Data extracts>
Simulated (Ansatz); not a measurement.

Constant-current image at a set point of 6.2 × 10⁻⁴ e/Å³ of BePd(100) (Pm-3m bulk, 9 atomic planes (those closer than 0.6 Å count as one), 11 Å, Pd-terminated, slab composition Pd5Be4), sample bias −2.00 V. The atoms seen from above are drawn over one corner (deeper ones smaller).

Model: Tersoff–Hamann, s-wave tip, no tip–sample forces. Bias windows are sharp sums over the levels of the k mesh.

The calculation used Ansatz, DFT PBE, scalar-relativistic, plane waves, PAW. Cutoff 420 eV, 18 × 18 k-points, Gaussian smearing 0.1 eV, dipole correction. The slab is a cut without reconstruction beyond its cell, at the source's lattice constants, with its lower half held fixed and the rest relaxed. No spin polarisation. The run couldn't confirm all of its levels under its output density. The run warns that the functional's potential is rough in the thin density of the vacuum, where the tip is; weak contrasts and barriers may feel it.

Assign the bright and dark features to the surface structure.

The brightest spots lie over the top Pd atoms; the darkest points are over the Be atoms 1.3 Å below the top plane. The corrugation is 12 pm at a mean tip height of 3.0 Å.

Exercise> Copy the listing above out again in its entirety, exactly as written.

Answer section>
Simulated (Ansatz); not a measurement.

Constant-current image at a set point of 6.2 × 10⁻⁴ e/Å³ of BePd(100) (Pm-3m bulk, 9 atomic planes (those closer than 0.6 Å count as one), 11 Å, Pd-terminated, slab composition Pd5Be4), sample bias −2.00 V. The atoms seen from above are drawn over one corner (deeper ones smaller).

Model: Tersoff–Hamann, s-wave tip, no tip–sample forces. Bias windows are sharp sums over the levels of the k mesh.

The calculation used Ansatz, DFT PBE, scalar-relativistic, plane waves, PAW. Cutoff 420 eV, 18 × 18 k-points, Gaussian smearing 0.1 eV, dipole correction. The slab is a cut without reconstruction beyond its cell, at the source's lattice constants, with its lower half held fixed and the rest relaxed. No spin polarisation. The run couldn't confirm all of its levels under its output density. The run warns that the functional's potential is rough in the thin density of the vacuum, where the tip is; weak contrasts and barriers may feel it.

Assign the bright and dark features to the surface structure.

The brightest spots lie over the top Pd atoms; the darkest points are over the Be atoms 1.3 Å below the top plane. The corrugation is 12 pm at a mean tip height of 3.0 Å.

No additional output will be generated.